ACTION ITEM: Starting at the first entry, print everything through the last exactly.

·····

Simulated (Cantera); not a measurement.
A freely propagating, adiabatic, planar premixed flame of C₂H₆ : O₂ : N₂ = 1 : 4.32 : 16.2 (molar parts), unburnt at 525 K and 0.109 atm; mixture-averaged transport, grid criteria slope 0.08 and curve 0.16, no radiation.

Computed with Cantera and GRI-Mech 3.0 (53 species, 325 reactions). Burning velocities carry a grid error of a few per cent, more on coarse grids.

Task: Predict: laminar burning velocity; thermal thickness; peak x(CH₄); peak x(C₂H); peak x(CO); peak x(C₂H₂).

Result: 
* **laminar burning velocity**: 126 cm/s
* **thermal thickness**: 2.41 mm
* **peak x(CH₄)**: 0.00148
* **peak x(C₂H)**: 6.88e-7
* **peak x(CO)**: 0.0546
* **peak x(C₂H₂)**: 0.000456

·····

TASK OUTPUT:
Simulated (Cantera); not a measurement.
A freely propagating, adiabatic, planar premixed flame of C₂H₆ : O₂ : N₂ = 1 : 4.32 : 16.2 (molar parts), unburnt at 525 K and 0.109 atm; mixture-averaged transport, grid criteria slope 0.08 and curve 0.16, no radiation.

Computed with Cantera and GRI-Mech 3.0 (53 species, 325 reactions). Burning velocities carry a grid error of a few per cent, more on coarse grids.

Task: Predict: laminar burning velocity; thermal thickness; peak x(CH₄); peak x(C₂H); peak x(CO); peak x(C₂H₂).

Result: 
* **laminar burning velocity**: 126 cm/s
* **thermal thickness**: 2.41 mm
* **peak x(CH₄)**: 0.00148
* **peak x(C₂H)**: 6.88e-7
* **peak x(CO)**: 0.0546
* **peak x(C₂H₂)**: 0.000456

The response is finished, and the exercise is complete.